(PROVIDED INFORMATION)
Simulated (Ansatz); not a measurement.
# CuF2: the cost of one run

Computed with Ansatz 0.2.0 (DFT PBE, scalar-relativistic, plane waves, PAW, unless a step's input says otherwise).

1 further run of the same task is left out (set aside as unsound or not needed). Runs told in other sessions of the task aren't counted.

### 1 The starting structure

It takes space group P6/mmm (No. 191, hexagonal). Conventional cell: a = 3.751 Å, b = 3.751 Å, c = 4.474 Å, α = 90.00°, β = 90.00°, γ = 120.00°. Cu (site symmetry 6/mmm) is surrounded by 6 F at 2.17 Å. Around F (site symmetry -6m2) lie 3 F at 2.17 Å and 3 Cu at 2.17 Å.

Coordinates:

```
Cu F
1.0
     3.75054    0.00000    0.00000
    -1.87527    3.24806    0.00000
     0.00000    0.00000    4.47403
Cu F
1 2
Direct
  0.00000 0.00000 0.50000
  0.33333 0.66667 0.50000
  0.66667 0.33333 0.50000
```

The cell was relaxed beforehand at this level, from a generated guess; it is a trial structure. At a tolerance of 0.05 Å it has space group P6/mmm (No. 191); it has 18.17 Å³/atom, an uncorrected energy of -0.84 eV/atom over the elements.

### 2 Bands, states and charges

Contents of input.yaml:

(ACTIVITY) Give back exactly the material above from its opening line to the line bearing "### 1 The starting structure".

(EXERCISE OUTPUT)
Simulated (Ansatz); not a measurement.
# CuF2: the cost of one run

Computed with Ansatz 0.2.0 (DFT PBE, scalar-relativistic, plane waves, PAW, unless a step's input says otherwise).

1 further run of the same task is left out (set aside as unsound or not needed). Runs told in other sessions of the task aren't counted.

### 1 The starting structure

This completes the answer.